_ _ _

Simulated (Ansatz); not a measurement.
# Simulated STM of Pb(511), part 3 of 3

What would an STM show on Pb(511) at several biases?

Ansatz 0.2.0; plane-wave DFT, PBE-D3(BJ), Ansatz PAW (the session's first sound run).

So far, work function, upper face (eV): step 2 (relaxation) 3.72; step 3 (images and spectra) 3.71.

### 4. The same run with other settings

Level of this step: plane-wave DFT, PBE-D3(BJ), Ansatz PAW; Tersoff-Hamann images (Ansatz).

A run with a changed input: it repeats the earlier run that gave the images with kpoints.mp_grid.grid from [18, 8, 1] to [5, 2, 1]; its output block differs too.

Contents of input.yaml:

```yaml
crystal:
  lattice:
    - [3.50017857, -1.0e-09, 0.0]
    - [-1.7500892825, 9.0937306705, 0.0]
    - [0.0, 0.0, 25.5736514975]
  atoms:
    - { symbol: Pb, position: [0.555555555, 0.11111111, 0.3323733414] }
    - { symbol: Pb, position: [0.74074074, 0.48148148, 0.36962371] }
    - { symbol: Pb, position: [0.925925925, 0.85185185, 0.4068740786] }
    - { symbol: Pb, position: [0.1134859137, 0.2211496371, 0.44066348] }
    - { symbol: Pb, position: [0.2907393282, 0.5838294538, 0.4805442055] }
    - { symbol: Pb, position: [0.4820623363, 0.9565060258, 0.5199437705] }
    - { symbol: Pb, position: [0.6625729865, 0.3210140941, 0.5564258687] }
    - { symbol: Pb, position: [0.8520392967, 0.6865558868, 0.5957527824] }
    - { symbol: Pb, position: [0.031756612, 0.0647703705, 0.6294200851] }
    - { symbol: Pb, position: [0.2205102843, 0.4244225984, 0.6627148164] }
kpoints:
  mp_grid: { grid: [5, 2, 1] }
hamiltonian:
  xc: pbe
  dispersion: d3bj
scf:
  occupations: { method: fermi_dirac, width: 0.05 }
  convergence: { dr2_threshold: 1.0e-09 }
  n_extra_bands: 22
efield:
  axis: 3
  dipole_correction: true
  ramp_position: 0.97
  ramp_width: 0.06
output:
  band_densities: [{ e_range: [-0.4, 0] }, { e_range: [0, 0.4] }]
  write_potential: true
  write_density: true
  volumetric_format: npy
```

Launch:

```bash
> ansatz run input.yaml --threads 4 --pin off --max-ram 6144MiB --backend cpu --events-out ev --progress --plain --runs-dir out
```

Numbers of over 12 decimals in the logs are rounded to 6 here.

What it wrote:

_ _ _

TASK ITEM: Going down from the first line of the entries above, restate each line word for word until the line holding "Ansatz 0.2.0; plane-wave" is done.

EXERCISE RESULT:
Simulated (Ansatz); not a measurement.
# Simulated STM of Pb(511), part 3 of 3

What would an STM show on Pb(511) at several biases?

Ansatz 0.2.0; plane-wave DFT, PBE-D3(BJ), Ansatz PAW (the session's first sound run).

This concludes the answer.